Work task: Below are records; reproduce exactly the lines from the one that has "- k-points at the start of the run: 3" through the one that has "Atom | Electrons |", ends included, and nothing more.

• • • •

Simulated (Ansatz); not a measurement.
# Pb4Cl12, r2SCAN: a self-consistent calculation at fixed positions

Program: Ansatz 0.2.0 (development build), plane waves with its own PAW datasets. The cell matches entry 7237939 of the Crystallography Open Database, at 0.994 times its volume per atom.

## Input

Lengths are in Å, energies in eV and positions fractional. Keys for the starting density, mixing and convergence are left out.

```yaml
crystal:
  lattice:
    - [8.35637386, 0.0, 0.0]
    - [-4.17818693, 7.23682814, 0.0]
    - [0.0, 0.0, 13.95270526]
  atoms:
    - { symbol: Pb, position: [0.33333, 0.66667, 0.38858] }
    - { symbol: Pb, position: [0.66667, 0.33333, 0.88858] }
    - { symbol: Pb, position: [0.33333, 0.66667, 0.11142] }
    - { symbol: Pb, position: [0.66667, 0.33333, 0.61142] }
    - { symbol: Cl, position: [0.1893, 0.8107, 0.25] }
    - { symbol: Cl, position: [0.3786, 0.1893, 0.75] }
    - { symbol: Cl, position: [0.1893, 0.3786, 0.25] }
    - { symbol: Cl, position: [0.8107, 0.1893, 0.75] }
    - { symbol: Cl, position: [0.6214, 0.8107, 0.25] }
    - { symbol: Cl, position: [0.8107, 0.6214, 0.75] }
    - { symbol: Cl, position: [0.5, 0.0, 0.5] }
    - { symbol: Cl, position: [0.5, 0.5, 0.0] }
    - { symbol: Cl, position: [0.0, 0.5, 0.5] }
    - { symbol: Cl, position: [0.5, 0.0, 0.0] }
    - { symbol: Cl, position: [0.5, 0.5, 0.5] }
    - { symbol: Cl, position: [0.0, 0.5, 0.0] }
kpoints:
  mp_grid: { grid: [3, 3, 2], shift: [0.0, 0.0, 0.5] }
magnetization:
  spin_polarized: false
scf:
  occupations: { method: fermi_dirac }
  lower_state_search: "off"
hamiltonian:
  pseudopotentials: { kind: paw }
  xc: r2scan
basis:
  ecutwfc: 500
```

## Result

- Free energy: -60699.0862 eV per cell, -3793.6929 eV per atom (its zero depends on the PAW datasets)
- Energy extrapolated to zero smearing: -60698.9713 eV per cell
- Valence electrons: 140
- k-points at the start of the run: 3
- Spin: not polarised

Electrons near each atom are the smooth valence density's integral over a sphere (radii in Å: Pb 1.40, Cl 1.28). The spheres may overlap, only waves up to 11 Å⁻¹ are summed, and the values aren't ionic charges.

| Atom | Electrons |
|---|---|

• • • •

Task response:
- k-points at the start of the run: 3
- Spin: not polarised

Electrons near each atom are the smooth valence density's integral over a sphere (radii in Å: Pb 1.40, Cl 1.28). The spheres may overlap, only waves up to 11 Å⁻¹ are summed, and the values aren't ionic charges.

| Atom | Electrons |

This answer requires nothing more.